Assignment> Go through the entries below and write each one out exactly.

Material shown>
[Start of section]
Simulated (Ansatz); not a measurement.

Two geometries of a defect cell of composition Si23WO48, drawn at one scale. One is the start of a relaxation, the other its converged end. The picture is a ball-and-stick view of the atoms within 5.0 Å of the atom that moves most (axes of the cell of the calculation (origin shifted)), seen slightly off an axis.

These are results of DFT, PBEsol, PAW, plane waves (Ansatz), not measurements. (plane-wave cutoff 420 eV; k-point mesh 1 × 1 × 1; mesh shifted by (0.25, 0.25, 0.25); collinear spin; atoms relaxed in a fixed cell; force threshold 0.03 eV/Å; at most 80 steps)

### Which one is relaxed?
[End of section]

Exercise output>
Simulated (Ansatz); not a measurement.

Two geometries of a defect cell of composition Si23WO48, drawn at one scale. One is the start of a relaxation, the other its converged end. The picture is a ball-and-stick view of the atoms within 5.0 Å of the atom that moves most (axes of the cell of the calculation (origin shifted)), seen slightly off an axis.

These are results of DFT, PBEsol, PAW, plane waves (Ansatz), not measurements. (plane-wave cutoff 420 eV; k-point mesh 1 × 1 × 1; mesh shifted by (0.25, 0.25, 0.25); collinear spin; atoms relaxed in a fixed cell; force threshold 0.03 eV/Å; at most 80 steps)

### Which one is relaxed?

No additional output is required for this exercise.